.....

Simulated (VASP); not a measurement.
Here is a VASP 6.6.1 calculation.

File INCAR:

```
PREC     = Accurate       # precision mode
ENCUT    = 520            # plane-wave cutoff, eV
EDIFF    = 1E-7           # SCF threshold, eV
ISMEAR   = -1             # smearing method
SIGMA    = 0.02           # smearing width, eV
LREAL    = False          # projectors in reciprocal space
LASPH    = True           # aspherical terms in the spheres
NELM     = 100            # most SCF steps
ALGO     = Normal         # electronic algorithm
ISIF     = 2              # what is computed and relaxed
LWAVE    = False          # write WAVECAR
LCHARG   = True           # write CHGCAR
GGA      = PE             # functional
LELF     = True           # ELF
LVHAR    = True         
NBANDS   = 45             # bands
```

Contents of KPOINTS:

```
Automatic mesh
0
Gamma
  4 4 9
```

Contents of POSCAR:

.....

Output every line of the listing exactly as written.

EXERCISE OUTPUT:
Simulated (VASP); not a measurement.
Here is a VASP 6.6.1 calculation.

File INCAR:

```
PREC     = Accurate       # precision mode
ENCUT    = 520            # plane-wave cutoff, eV
EDIFF    = 1E-7           # SCF threshold, eV
ISMEAR   = -1             # smearing method
SIGMA    = 0.02           # smearing width, eV
LREAL    = False          # projectors in reciprocal space
LASPH    = True           # aspherical terms in the spheres
NELM     = 100            # most SCF steps
ALGO     = Normal         # electronic algorithm
ISIF     = 2              # what is computed and relaxed
LWAVE    = False          # write WAVECAR
LCHARG   = True           # write CHGCAR
GGA      = PE             # functional
LELF     = True           # ELF
LVHAR    = True         
NBANDS   = 45             # bands
```

Contents of KPOINTS:

```
Automatic mesh
0
Gamma
  4 4 9
```

Contents of POSCAR:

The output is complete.